- [Entries provided]:
━━━━━━━━━━━━━━━━━━━━━━━━━━━━━━

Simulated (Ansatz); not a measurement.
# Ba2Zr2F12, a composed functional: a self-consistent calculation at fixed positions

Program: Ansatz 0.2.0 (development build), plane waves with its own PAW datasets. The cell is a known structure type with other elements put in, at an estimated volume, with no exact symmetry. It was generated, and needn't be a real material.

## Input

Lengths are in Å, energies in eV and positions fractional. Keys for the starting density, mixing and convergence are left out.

━━━━━━━━━━━━━━━━━━━━━━━━━━━━━━

- [Work item]:
The answer should be the entries, given again without a single difference.

- [Answer section]:
Simulated (Ansatz); not a measurement.
# Ba2Zr2F12, a composed functional: a self-consistent calculation at fixed positions

Program: Ansatz 0.2.0 (development build), plane waves with its own PAW datasets. The cell is a known structure type with other elements put in, at an estimated volume, with no exact symmetry. It was generated, and needn't be a real material.

## Input

Lengths are in Å, energies in eV and positions fractional. Keys for the starting density, mixing and convergence are left out.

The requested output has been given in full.